• • • •

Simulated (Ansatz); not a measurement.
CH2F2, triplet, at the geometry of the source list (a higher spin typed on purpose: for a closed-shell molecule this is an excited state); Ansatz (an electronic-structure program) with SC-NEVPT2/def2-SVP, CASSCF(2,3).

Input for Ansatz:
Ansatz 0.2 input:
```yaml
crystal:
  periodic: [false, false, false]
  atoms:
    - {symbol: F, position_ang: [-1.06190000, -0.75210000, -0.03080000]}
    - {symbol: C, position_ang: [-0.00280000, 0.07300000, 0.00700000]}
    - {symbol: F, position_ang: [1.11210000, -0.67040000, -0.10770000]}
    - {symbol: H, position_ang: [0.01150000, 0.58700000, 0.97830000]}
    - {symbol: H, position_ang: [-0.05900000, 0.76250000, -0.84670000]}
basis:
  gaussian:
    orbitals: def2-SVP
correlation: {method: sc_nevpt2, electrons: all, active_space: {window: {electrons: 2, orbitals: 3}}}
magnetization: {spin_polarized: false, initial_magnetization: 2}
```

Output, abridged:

• • • •

■ Task item ■
Take the lines above from the first through the one containing "CH2F2, triplet, at" and reproduce them exactly; include nothing else.

■ Solution ■
Simulated (Ansatz); not a measurement.
CH2F2, triplet, at the geometry of the source list (a higher spin typed on purpose: for a closed-shell molecule this is an excited state); Ansatz (an electronic-structure program) with SC-NEVPT2/def2-SVP, CASSCF(2,3).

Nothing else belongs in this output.